----------------

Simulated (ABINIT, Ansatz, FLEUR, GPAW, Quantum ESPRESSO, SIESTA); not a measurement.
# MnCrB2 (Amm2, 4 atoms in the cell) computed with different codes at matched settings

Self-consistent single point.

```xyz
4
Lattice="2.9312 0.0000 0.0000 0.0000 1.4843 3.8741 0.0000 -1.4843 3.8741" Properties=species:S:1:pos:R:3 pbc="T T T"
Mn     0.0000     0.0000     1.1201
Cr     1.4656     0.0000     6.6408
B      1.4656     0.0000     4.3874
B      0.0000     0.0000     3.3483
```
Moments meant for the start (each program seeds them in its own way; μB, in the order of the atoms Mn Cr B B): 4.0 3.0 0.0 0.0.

----------------

• [Work instruction]:
Copy out all of the records verbatim.

• [Response box]:
Simulated (ABINIT, Ansatz, FLEUR, GPAW, Quantum ESPRESSO, SIESTA); not a measurement.
# MnCrB2 (Amm2, 4 atoms in the cell) computed with different codes at matched settings

Self-consistent single point.

```xyz
4
Lattice="2.9312 0.0000 0.0000 0.0000 1.4843 3.8741 0.0000 -1.4843 3.8741" Properties=species:S:1:pos:R:3 pbc="T T T"
Mn     0.0000     0.0000     1.1201
Cr     1.4656     0.0000     6.6408
B      1.4656     0.0000     4.3874
B      0.0000     0.0000     3.3483
```
Moments meant for the start (each program seeds them in its own way; μB, in the order of the atoms Mn Cr B B): 4.0 3.0 0.0 0.0.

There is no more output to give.